━━━━━ STORED DATA

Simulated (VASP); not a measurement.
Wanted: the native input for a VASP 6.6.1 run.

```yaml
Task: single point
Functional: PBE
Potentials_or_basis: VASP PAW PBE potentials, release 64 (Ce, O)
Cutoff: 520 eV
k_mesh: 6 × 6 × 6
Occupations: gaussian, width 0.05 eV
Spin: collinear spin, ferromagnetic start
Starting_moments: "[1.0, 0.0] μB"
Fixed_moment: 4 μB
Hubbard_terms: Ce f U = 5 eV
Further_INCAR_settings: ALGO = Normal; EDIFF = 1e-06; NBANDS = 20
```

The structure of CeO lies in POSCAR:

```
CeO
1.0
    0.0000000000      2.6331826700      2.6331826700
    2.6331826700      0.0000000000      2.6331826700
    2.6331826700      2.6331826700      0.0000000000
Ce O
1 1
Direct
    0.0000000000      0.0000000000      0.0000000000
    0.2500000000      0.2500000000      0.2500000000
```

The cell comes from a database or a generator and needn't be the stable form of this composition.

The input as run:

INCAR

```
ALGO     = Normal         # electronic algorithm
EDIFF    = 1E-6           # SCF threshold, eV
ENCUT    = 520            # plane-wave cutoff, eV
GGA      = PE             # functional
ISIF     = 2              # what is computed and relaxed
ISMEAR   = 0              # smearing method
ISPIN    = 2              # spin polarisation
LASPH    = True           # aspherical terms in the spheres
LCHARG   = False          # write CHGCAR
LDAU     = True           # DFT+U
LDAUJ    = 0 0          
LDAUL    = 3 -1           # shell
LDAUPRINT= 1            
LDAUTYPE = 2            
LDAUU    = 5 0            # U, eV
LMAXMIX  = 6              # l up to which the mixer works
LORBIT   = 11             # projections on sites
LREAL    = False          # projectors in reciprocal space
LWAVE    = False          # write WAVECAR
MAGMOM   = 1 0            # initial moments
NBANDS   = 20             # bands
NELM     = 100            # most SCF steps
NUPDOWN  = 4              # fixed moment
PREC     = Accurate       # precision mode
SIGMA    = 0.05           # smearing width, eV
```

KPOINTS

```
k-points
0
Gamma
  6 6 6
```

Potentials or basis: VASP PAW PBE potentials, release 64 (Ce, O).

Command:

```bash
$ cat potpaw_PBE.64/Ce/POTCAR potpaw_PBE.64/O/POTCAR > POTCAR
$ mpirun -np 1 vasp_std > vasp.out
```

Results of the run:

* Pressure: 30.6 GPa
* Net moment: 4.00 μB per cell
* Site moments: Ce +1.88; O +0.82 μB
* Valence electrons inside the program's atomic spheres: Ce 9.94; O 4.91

━━━━━━━━━━

**ASSIGNMENT**
Leave out every line after the one with "The structure of". Reproduce the material above exactly from its first line through that line.

**RESPONSE**
Simulated (VASP); not a measurement.
Wanted: the native input for a VASP 6.6.1 run.

```yaml
Task: single point
Functional: PBE
Potentials_or_basis: VASP PAW PBE potentials, release 64 (Ce, O)
Cutoff: 520 eV
k_mesh: 6 × 6 × 6
Occupations: gaussian, width 0.05 eV
Spin: collinear spin, ferromagnetic start
Starting_moments: "[1.0, 0.0] μB"
Fixed_moment: 4 μB
Hubbard_terms: Ce f U = 5 eV
Further_INCAR_settings: ALGO = Normal; EDIFF = 1e-06; NBANDS = 20
```

The structure of CeO lies in POSCAR:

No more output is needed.